Data listing:
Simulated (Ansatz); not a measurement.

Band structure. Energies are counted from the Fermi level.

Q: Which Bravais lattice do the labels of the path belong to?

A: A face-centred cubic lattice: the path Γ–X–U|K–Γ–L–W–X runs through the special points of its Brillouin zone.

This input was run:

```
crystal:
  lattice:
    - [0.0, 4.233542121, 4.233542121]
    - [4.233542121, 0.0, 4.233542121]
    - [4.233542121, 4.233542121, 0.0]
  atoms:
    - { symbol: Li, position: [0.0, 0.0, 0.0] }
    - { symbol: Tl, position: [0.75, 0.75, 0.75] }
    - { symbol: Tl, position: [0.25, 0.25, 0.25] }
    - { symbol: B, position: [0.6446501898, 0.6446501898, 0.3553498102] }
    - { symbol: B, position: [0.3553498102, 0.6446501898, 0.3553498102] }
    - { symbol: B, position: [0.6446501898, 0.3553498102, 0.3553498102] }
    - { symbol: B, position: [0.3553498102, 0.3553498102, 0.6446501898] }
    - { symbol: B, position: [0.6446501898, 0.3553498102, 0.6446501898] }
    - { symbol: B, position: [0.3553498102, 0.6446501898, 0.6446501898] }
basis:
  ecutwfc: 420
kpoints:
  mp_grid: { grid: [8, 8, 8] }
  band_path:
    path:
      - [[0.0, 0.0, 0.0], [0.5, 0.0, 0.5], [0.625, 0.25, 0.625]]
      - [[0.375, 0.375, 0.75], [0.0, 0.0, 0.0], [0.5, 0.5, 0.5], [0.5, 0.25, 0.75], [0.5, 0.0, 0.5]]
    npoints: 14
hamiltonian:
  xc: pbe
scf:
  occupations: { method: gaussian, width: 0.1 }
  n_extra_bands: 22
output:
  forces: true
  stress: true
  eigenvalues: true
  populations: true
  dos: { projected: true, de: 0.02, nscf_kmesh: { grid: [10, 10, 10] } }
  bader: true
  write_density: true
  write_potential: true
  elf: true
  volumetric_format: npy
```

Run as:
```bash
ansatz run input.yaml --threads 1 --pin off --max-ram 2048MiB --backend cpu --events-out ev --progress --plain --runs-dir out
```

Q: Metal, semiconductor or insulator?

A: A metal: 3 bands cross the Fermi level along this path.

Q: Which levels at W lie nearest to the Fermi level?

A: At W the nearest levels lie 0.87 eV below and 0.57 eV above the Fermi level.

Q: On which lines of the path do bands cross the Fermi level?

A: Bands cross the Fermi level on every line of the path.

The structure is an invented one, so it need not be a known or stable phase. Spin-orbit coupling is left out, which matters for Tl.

Task item: Beginning of the records through the line with "Q: Which Bravais": return that span exactly and stop there.

Answer box:
Simulated (Ansatz); not a measurement.

Band structure. Energies are counted from the Fermi level.

Q: Which Bravais lattice do the labels of the path belong to?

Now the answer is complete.